• Action item
Your task is to write out the full listing once more, exactly.

• Material provided
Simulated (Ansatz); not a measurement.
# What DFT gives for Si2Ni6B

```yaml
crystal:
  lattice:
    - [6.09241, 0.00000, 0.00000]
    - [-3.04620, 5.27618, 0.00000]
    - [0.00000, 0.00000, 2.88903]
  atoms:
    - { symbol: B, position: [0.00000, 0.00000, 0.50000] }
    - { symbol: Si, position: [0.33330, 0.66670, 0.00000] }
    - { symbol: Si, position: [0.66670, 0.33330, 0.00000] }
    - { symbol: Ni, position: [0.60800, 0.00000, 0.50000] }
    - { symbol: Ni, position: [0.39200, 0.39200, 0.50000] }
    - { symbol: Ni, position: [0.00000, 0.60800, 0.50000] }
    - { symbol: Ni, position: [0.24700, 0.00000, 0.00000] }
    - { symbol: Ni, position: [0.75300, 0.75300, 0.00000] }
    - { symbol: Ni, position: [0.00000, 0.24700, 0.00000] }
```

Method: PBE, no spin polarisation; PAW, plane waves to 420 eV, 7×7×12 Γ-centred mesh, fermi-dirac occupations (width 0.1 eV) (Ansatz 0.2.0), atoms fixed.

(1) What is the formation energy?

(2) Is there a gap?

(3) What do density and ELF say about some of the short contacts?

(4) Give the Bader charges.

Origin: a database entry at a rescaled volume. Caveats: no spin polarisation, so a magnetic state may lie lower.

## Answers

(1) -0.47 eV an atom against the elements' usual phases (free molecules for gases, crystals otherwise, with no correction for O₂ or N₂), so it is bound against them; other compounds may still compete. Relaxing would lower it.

• Task solution
Simulated (Ansatz); not a measurement.
# What DFT gives for Si2Ni6B

```yaml
crystal:
  lattice:
    - [6.09241, 0.00000, 0.00000]
    - [-3.04620, 5.27618, 0.00000]
    - [0.00000, 0.00000, 2.88903]
  atoms:
    - { symbol: B, position: [0.00000, 0.00000, 0.50000] }
    - { symbol: Si, position: [0.33330, 0.66670, 0.00000] }
    - { symbol: Si, position: [0.66670, 0.33330, 0.00000] }
    - { symbol: Ni, position: [0.60800, 0.00000, 0.50000] }
    - { symbol: Ni, position: [0.39200, 0.39200, 0.50000] }
    - { symbol: Ni, position: [0.00000, 0.60800, 0.50000] }
    - { symbol: Ni, position: [0.24700, 0.00000, 0.00000] }
    - { symbol: Ni, position: [0.75300, 0.75300, 0.00000] }
    - { symbol: Ni, position: [0.00000, 0.24700, 0.00000] }
```

Method: PBE, no spin polarisation; PAW, plane waves to 420 eV, 7×7×12 Γ-centred mesh, fermi-dirac occupations (width 0.1 eV) (Ansatz 0.2.0), atoms fixed.

(1) What is the formation energy?

(2) Is there a gap?

(3) What do density and ELF say about some of the short contacts?

(4) Give the Bader charges.

Origin: a database entry at a rescaled volume. Caveats: no spin polarisation, so a magnetic state may lie lower.

## Answers

(1) -0.47 eV an atom against the elements' usual phases (free molecules for gases, crystals otherwise, with no correction for O₂ or N₂), so it is bound against them; other compounds may still compete. Relaxing would lower it.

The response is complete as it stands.